▶ Source information:
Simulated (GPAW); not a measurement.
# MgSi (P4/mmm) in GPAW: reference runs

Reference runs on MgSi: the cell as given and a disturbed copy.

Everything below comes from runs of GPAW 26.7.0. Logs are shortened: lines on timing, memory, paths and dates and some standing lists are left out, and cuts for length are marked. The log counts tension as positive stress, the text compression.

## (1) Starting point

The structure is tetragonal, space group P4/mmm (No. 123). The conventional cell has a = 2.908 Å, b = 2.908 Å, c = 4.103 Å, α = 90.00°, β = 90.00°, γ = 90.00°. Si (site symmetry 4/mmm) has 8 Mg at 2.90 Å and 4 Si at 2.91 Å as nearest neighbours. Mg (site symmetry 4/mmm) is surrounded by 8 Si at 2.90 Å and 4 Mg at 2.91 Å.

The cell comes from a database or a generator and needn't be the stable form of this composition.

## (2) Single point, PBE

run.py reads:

▶ Assigned task:
Write down exactly every line of the material above up to and including the line containing "## (2) Single point, PBE".

▶ Problem solution:
Simulated (GPAW); not a measurement.
# MgSi (P4/mmm) in GPAW: reference runs

Reference runs on MgSi: the cell as given and a disturbed copy.

Everything below comes from runs of GPAW 26.7.0. Logs are shortened: lines on timing, memory, paths and dates and some standing lists are left out, and cuts for length are marked. The log counts tension as positive stress, the text compression.

## (1) Starting point

The structure is tetragonal, space group P4/mmm (No. 123). The conventional cell has a = 2.908 Å, b = 2.908 Å, c = 4.103 Å, α = 90.00°, β = 90.00°, γ = 90.00°. Si (site symmetry 4/mmm) has 8 Mg at 2.90 Å and 4 Si at 2.91 Å as nearest neighbours. Mg (site symmetry 4/mmm) is surrounded by 8 Si at 2.90 Å and 4 Mg at 2.91 Å.

The cell comes from a database or a generator and needn't be the stable form of this composition.

## (2) Single point, PBE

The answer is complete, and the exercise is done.